* Dataset records:
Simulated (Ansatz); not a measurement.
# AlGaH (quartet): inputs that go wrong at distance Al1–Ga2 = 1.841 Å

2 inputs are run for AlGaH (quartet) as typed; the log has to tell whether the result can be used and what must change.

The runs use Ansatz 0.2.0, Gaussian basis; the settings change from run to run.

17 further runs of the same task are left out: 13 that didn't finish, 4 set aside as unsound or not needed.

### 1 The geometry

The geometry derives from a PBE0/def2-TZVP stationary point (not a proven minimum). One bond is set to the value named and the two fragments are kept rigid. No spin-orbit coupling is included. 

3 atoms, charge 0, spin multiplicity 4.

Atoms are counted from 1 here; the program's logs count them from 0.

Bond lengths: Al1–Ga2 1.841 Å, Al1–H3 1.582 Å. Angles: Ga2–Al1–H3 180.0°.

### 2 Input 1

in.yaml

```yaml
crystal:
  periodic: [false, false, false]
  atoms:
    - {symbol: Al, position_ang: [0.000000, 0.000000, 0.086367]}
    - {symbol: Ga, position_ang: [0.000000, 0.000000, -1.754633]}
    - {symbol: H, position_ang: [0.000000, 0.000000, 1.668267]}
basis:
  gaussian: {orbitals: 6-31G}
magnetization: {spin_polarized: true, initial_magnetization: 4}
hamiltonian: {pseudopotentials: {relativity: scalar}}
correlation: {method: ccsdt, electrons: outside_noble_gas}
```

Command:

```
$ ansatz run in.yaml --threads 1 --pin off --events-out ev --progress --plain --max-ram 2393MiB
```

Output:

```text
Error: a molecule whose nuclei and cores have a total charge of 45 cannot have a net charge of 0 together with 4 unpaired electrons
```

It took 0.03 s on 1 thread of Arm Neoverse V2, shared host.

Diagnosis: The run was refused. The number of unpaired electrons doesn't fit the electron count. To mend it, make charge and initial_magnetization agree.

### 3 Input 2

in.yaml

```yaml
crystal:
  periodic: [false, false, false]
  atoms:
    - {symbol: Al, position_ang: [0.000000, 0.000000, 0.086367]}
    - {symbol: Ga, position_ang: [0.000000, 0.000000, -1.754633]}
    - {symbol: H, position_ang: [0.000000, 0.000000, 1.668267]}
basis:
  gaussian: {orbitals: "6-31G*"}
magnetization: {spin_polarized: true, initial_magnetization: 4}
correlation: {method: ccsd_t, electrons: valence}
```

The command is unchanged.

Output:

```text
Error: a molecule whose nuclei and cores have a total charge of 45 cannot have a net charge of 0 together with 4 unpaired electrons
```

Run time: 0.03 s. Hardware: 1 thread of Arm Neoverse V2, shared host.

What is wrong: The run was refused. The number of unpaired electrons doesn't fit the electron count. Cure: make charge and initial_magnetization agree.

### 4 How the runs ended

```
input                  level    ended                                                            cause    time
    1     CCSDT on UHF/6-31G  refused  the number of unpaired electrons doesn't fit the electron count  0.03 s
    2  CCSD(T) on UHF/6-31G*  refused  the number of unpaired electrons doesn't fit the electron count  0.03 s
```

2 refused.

* Exercise: From the line holding "17 further runs" to the line holding "Bond lengths: Al1–Ga2", inclusive, restate each line above exactly as written.

* Written response:
17 further runs of the same task are left out: 13 that didn't finish, 4 set aside as unsound or not needed.

### 1 The geometry

The geometry derives from a PBE0/def2-TZVP stationary point (not a proven minimum). One bond is set to the value named and the two fragments are kept rigid. No spin-orbit coupling is included. 

3 atoms, charge 0, spin multiplicity 4.

Atoms are counted from 1 here; the program's logs count them from 0.

Bond lengths: Al1–Ga2 1.841 Å, Al1–H3 1.582 Å. Angles: Ga2–Al1–H3 180.0°.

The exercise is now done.